Required action — The line containing "its top (nm) |" marks the end: quote every line from the start of the records below through it, word for word.

Record set —
================================
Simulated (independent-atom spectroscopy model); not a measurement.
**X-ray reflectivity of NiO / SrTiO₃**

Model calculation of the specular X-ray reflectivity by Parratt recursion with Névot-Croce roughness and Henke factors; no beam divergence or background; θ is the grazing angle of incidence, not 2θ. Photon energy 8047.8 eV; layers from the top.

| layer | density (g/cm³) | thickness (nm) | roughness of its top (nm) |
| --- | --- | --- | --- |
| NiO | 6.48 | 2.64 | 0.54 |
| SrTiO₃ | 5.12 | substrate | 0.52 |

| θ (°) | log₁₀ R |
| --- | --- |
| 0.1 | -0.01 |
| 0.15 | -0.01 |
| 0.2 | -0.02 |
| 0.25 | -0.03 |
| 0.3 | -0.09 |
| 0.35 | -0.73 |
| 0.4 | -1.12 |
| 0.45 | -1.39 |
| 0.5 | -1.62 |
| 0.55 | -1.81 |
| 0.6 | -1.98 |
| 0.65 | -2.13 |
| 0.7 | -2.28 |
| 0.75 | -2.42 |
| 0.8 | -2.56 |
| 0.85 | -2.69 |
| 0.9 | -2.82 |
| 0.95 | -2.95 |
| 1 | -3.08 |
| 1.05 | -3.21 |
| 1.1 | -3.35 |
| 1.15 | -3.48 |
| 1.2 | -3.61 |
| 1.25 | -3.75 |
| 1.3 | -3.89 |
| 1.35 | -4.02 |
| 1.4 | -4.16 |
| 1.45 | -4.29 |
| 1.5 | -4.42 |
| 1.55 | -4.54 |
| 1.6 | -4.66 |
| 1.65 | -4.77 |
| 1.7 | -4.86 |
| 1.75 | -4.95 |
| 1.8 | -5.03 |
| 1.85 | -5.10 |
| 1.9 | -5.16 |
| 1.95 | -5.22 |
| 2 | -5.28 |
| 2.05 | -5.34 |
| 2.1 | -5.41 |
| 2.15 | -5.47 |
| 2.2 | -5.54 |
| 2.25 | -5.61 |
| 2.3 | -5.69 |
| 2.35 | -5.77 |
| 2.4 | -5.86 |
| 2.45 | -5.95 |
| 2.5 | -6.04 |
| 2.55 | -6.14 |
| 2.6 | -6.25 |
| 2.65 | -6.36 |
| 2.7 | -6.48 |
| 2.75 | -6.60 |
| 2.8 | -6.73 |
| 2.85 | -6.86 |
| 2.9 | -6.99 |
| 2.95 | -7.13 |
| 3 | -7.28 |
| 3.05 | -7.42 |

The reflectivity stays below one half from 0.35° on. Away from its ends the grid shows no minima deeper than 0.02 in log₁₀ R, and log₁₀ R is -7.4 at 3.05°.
================================

Task solution —
Simulated (independent-atom spectroscopy model); not a measurement.
**X-ray reflectivity of NiO / SrTiO₃**

Model calculation of the specular X-ray reflectivity by Parratt recursion with Névot-Croce roughness and Henke factors; no beam divergence or background; θ is the grazing angle of incidence, not 2θ. Photon energy 8047.8 eV; layers from the top.

| layer | density (g/cm³) | thickness (nm) | roughness of its top (nm) |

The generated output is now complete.